Requirement: Transcribe every record that appears below, exactly and in full.

Provided data:
=-=-=

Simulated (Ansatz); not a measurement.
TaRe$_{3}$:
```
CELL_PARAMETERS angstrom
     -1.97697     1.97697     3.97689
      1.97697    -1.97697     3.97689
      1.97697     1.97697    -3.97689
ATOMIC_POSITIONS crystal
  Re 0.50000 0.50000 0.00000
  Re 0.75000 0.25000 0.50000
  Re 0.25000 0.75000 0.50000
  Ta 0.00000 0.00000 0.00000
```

=-=-=

Reply:
Simulated (Ansatz); not a measurement.
TaRe$_{3}$:
```
CELL_PARAMETERS angstrom
     -1.97697     1.97697     3.97689
      1.97697    -1.97697     3.97689
      1.97697     1.97697    -3.97689
ATOMIC_POSITIONS crystal
  Re 0.50000 0.50000 0.00000
  Re 0.75000 0.25000 0.50000
  Re 0.25000 0.75000 0.50000
  Ta 0.00000 0.00000 0.00000
```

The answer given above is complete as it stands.